DATA EXTRACT:
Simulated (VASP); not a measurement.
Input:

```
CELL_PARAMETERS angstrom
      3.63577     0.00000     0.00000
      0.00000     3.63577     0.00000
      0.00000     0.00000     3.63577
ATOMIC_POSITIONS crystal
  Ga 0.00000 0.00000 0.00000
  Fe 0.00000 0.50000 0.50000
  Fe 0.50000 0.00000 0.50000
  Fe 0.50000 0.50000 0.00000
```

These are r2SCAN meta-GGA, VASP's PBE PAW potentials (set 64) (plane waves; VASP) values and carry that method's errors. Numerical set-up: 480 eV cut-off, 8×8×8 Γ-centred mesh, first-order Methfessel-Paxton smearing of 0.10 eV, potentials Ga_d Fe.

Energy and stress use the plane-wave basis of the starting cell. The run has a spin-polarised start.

REQUIRED ACTION:
A verbatim copy of the listing is needed.

EXERCISE ANSWER:
Simulated (VASP); not a measurement.
Input:

```
CELL_PARAMETERS angstrom
      3.63577     0.00000     0.00000
      0.00000     3.63577     0.00000
      0.00000     0.00000     3.63577
ATOMIC_POSITIONS crystal
  Ga 0.00000 0.00000 0.00000
  Fe 0.00000 0.50000 0.50000
  Fe 0.50000 0.00000 0.50000
  Fe 0.50000 0.50000 0.00000
```

These are r2SCAN meta-GGA, VASP's PBE PAW potentials (set 64) (plane waves; VASP) values and carry that method's errors. Numerical set-up: 480 eV cut-off, 8×8×8 Γ-centred mesh, first-order Methfessel-Paxton smearing of 0.10 eV, potentials Ga_d Fe.

Energy and stress use the plane-wave basis of the starting cell. The run has a spin-polarised start.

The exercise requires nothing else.